__________________________________________________

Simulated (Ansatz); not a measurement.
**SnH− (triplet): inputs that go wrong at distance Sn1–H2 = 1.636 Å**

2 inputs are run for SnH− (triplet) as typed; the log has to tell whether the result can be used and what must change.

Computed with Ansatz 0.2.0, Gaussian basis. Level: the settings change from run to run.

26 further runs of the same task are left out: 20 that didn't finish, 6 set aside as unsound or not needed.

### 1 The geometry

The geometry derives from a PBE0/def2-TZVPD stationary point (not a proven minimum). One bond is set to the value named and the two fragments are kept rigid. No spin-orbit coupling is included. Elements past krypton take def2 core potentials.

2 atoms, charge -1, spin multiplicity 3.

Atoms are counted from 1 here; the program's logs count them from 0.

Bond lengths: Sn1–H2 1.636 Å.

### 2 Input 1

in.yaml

__________________________________________________

Could you set down every record exactly as given?

WORKED SOLUTION:
Simulated (Ansatz); not a measurement.
**SnH− (triplet): inputs that go wrong at distance Sn1–H2 = 1.636 Å**

2 inputs are run for SnH− (triplet) as typed; the log has to tell whether the result can be used and what must change.

Computed with Ansatz 0.2.0, Gaussian basis. Level: the settings change from run to run.

26 further runs of the same task are left out: 20 that didn't finish, 6 set aside as unsound or not needed.

### 1 The geometry

The geometry derives from a PBE0/def2-TZVPD stationary point (not a proven minimum). One bond is set to the value named and the two fragments are kept rigid. No spin-orbit coupling is included. Elements past krypton take def2 core potentials.

2 atoms, charge -1, spin multiplicity 3.

Atoms are counted from 1 here; the program's logs count them from 0.

Bond lengths: Sn1–H2 1.636 Å.

### 2 Input 1

in.yaml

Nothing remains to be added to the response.